> _WORK INSTRUCTION_
Give back every record precisely.

--------
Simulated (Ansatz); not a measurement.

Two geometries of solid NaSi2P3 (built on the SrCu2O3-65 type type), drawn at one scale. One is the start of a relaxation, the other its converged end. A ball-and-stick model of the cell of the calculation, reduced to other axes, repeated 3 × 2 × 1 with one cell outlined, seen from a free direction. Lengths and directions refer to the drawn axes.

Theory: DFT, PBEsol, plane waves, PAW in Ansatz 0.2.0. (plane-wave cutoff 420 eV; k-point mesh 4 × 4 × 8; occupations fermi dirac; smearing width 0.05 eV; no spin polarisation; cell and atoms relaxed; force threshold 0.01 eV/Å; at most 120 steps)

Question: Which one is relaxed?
--------

> _TASK RESPONSE_
Simulated (Ansatz); not a measurement.

Two geometries of solid NaSi2P3 (built on the SrCu2O3-65 type type), drawn at one scale. One is the start of a relaxation, the other its converged end. A ball-and-stick model of the cell of the calculation, reduced to other axes, repeated 3 × 2 × 1 with one cell outlined, seen from a free direction. Lengths and directions refer to the drawn axes.

Theory: DFT, PBEsol, plane waves, PAW in Ansatz 0.2.0. (plane-wave cutoff 420 eV; k-point mesh 4 × 4 × 8; occupations fermi dirac; smearing width 0.05 eV; no spin polarisation; cell and atoms relaxed; force threshold 0.01 eV/Å; at most 120 steps)

Question: Which one is relaxed?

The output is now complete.